Required action
Scan the records below for the line with "spin polarisation |" and the line with "Potentials or basis: VASP". Repeat those two lines and every line between them exactly, and nothing else.

[Given information — start]

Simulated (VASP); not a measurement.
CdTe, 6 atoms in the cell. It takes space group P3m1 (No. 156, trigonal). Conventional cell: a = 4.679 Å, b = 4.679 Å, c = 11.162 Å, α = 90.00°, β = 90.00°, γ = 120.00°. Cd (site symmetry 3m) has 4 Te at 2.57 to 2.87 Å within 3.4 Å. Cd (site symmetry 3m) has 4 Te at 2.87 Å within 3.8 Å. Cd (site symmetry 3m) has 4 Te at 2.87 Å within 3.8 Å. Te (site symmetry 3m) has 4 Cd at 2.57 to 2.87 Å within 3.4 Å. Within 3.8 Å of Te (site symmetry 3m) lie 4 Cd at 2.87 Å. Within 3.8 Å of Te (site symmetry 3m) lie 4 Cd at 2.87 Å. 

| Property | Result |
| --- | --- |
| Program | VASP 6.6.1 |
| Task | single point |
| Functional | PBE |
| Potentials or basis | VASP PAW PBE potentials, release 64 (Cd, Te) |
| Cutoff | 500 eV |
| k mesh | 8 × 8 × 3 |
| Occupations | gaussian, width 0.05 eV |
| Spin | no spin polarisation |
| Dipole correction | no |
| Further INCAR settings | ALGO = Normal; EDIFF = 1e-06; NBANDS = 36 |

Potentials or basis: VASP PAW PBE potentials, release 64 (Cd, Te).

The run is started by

[Given information — finish]

Task output
| Spin | no spin polarisation |
| Dipole correction | no |
| Further INCAR settings | ALGO = Normal; EDIFF = 1e-06; NBANDS = 36 |

Potentials or basis: VASP PAW PBE potentials, release 64 (Cd, Te).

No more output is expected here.